──────── DATA SHOWN ────────
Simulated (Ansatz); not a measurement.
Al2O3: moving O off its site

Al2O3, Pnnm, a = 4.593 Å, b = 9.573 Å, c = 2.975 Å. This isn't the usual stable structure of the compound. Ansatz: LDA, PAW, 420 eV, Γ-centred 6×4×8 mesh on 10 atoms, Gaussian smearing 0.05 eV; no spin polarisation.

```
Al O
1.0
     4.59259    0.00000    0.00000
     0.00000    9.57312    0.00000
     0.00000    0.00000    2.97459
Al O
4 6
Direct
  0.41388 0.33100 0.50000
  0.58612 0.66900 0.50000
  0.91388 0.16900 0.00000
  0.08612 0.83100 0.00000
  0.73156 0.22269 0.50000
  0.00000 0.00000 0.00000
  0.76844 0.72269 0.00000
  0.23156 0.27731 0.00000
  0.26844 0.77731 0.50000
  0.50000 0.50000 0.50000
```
────────

■ **WORK REQUEST**:
The data above should be reproduced in full and exactly.

■ **TASK OUTPUT**:
Simulated (Ansatz); not a measurement.
Al2O3: moving O off its site

Al2O3, Pnnm, a = 4.593 Å, b = 9.573 Å, c = 2.975 Å. This isn't the usual stable structure of the compound. Ansatz: LDA, PAW, 420 eV, Γ-centred 6×4×8 mesh on 10 atoms, Gaussian smearing 0.05 eV; no spin polarisation.

```
Al O
1.0
     4.59259    0.00000    0.00000
     0.00000    9.57312    0.00000
     0.00000    0.00000    2.97459
Al O
4 6
Direct
  0.41388 0.33100 0.50000
  0.58612 0.66900 0.50000
  0.91388 0.16900 0.00000
  0.08612 0.83100 0.00000
  0.73156 0.22269 0.50000
  0.00000 0.00000 0.00000
  0.76844 0.72269 0.00000
  0.23156 0.27731 0.00000
  0.26844 0.77731 0.50000
  0.50000 0.50000 0.50000
```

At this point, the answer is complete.